Work task - Emit an exact copy of the lines running from the start of the records to the line containing "The species is", both included.

Material supplied -
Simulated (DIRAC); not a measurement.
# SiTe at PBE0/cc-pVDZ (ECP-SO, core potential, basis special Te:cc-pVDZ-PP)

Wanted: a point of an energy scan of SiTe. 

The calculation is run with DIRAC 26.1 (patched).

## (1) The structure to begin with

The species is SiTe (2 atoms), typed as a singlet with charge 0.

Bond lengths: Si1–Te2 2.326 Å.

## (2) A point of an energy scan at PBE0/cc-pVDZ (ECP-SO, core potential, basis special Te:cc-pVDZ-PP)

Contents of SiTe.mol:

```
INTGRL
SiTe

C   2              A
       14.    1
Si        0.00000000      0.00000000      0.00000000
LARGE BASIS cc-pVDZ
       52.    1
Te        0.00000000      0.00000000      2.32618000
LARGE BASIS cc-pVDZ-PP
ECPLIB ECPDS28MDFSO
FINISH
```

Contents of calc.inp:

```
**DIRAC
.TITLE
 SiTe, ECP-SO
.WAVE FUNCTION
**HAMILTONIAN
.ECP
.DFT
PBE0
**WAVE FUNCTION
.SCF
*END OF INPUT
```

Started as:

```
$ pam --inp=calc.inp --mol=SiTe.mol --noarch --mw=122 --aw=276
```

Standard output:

Task response -
Simulated (DIRAC); not a measurement.
# SiTe at PBE0/cc-pVDZ (ECP-SO, core potential, basis special Te:cc-pVDZ-PP)

Wanted: a point of an energy scan of SiTe. 

The calculation is run with DIRAC 26.1 (patched).

## (1) The structure to begin with

The species is SiTe (2 atoms), typed as a singlet with charge 0.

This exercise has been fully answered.